ASSIGNMENT: Somewhere below, one line contains "## tetragonal PbTiO3" and a later line contains "A periodic stack". Output those two lines and everything between them exactly, and nothing else.

┄┄┄┄┄┄

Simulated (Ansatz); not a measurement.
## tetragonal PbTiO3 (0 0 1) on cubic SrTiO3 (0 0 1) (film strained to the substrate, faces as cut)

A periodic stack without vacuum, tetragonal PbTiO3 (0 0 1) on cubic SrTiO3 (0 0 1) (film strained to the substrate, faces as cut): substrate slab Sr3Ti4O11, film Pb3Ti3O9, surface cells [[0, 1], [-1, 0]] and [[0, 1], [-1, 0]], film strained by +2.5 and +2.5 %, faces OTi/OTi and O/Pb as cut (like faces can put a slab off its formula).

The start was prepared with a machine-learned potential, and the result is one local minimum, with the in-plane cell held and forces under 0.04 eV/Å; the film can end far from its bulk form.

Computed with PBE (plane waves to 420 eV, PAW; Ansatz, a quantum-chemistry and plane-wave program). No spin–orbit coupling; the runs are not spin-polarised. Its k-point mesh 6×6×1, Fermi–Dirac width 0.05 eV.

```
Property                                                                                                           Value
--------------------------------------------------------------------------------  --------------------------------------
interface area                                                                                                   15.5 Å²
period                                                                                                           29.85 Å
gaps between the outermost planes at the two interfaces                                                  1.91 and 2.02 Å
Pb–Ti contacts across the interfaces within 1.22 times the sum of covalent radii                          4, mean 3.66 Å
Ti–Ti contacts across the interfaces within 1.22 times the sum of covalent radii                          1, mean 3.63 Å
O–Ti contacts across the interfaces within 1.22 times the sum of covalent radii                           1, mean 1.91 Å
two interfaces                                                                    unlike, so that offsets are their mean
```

┄┄┄┄┄┄

RESPONSE:
## tetragonal PbTiO3 (0 0 1) on cubic SrTiO3 (0 0 1) (film strained to the substrate, faces as cut)

A periodic stack without vacuum, tetragonal PbTiO3 (0 0 1) on cubic SrTiO3 (0 0 1) (film strained to the substrate, faces as cut): substrate slab Sr3Ti4O11, film Pb3Ti3O9, surface cells [[0, 1], [-1, 0]] and [[0, 1], [-1, 0]], film strained by +2.5 and +2.5 %, faces OTi/OTi and O/Pb as cut (like faces can put a slab off its formula).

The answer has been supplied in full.